[[ Given data, beginning ]]
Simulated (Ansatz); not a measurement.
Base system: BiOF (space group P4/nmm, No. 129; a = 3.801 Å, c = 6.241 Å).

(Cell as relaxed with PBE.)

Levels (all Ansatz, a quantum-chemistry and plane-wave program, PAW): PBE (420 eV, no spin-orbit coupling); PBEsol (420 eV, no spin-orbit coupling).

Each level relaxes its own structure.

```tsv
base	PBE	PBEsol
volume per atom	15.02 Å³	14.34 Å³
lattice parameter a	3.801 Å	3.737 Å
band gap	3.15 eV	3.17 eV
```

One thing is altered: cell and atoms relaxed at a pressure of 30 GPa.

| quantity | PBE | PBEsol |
[[ Given data, end ]]

* [Assigned task]
Here you need to write out the listing above exactly, from its first line to its last.

* [Written reply]
Simulated (Ansatz); not a measurement.
Base system: BiOF (space group P4/nmm, No. 129; a = 3.801 Å, c = 6.241 Å).

(Cell as relaxed with PBE.)

Levels (all Ansatz, a quantum-chemistry and plane-wave program, PAW): PBE (420 eV, no spin-orbit coupling); PBEsol (420 eV, no spin-orbit coupling).

Each level relaxes its own structure.

```tsv
base	PBE	PBEsol
volume per atom	15.02 Å³	14.34 Å³
lattice parameter a	3.801 Å	3.737 Å
band gap	3.15 eV	3.17 eV
```

One thing is altered: cell and atoms relaxed at a pressure of 30 GPa.

| quantity | PBE | PBEsol |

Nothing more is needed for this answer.